WORK TASK:
Please return only the lines from the one holding "- Valence electrons: 105" through the one holding "- k-points at the start of the run: 21", exactly as they appear in the records below, both ends included.

SUPPLIED MATERIAL:
:::::

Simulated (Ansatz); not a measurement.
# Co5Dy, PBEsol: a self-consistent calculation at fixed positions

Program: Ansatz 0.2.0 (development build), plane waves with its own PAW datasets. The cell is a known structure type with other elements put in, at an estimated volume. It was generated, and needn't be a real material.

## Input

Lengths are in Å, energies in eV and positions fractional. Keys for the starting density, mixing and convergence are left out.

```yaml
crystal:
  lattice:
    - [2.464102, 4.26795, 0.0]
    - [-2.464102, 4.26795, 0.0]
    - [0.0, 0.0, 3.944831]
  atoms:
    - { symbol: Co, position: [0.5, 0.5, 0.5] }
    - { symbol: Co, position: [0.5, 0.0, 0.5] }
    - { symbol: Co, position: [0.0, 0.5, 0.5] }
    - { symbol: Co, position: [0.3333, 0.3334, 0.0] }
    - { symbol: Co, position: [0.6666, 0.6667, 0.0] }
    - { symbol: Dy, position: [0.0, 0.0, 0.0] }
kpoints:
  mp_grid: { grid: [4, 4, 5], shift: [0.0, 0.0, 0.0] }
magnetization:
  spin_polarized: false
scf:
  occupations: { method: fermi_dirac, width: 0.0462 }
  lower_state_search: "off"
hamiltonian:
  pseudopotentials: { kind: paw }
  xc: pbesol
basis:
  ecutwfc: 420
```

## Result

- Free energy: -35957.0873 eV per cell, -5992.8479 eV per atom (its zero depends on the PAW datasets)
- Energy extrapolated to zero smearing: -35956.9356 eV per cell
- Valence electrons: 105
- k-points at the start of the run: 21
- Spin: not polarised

:::::

WRITTEN RESPONSE:
- Valence electrons: 105
- k-points at the start of the run: 21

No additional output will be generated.